**ACTION ITEM:**
Look for the line that has "1 further run" in the material below; please repeat it and every line after it, exactly, up to and including the line that has "The species is", and nothing else.

**DATA:**
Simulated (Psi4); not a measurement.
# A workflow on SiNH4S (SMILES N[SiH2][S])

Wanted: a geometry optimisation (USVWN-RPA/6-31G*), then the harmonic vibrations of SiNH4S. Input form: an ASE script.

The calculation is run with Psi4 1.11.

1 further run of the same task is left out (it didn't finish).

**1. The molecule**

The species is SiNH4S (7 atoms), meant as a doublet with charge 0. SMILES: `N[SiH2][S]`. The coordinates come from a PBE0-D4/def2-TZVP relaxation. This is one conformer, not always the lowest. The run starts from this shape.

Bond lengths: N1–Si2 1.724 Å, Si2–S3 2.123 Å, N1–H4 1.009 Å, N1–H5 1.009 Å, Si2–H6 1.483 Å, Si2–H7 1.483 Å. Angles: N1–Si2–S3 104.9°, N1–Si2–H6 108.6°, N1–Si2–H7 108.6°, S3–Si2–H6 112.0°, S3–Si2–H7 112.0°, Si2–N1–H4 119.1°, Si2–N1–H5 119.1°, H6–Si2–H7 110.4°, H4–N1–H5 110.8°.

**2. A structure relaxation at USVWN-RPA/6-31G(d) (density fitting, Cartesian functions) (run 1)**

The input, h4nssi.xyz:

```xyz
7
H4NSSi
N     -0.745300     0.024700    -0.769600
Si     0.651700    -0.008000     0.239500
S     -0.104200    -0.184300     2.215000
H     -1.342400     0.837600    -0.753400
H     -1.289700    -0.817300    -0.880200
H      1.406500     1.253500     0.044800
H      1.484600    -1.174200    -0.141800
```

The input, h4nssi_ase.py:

**EXERCISE RESULT:**
1 further run of the same task is left out (it didn't finish).

**1. The molecule**

The species is SiNH4S (7 atoms), meant as a doublet with charge 0. SMILES: `N[SiH2][S]`. The coordinates come from a PBE0-D4/def2-TZVP relaxation. This is one conformer, not always the lowest. The run starts from this shape.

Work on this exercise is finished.